== == ==

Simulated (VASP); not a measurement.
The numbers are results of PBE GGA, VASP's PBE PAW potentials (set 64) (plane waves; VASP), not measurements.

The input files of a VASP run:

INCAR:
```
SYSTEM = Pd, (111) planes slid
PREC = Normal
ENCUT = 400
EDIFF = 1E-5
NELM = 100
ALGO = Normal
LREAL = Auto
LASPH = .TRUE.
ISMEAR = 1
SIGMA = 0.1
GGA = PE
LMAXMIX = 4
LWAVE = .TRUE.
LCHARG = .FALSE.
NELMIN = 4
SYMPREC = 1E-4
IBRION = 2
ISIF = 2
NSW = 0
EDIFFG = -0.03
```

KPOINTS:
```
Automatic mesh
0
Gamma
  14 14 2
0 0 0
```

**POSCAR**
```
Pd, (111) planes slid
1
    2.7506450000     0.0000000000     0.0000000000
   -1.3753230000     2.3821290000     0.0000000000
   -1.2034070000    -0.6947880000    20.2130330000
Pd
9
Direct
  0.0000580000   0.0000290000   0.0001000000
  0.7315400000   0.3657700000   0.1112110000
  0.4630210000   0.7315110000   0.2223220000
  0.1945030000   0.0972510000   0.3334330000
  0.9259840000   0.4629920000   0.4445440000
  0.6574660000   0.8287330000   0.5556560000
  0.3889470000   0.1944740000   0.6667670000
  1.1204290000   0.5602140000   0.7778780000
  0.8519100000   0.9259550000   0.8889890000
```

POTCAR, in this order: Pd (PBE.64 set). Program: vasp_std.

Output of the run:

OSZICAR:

== == ==

- _WORK REQUEST_:
Return each entry exactly. Leave none out.

- _ANSWER AREA_:
Simulated (VASP); not a measurement.
The numbers are results of PBE GGA, VASP's PBE PAW potentials (set 64) (plane waves; VASP), not measurements.

The input files of a VASP run:

INCAR:
```
SYSTEM = Pd, (111) planes slid
PREC = Normal
ENCUT = 400
EDIFF = 1E-5
NELM = 100
ALGO = Normal
LREAL = Auto
LASPH = .TRUE.
ISMEAR = 1
SIGMA = 0.1
GGA = PE
LMAXMIX = 4
LWAVE = .TRUE.
LCHARG = .FALSE.
NELMIN = 4
SYMPREC = 1E-4
IBRION = 2
ISIF = 2
NSW = 0
EDIFFG = -0.03
```

KPOINTS:
```
Automatic mesh
0
Gamma
  14 14 2
0 0 0
```

**POSCAR**
```
Pd, (111) planes slid
1
    2.7506450000     0.0000000000     0.0000000000
   -1.3753230000     2.3821290000     0.0000000000
   -1.2034070000    -0.6947880000    20.2130330000
Pd
9
Direct
  0.0000580000   0.0000290000   0.0001000000
  0.7315400000   0.3657700000   0.1112110000
  0.4630210000   0.7315110000   0.2223220000
  0.1945030000   0.0972510000   0.3334330000
  0.9259840000   0.4629920000   0.4445440000
  0.6574660000   0.8287330000   0.5556560000
  0.3889470000   0.1944740000   0.6667670000
  1.1204290000   0.5602140000   0.7778780000
  0.8519100000   0.9259550000   0.8889890000
```

POTCAR, in this order: Pd (PBE.64 set). Program: vasp_std.

Output of the run:

OSZICAR:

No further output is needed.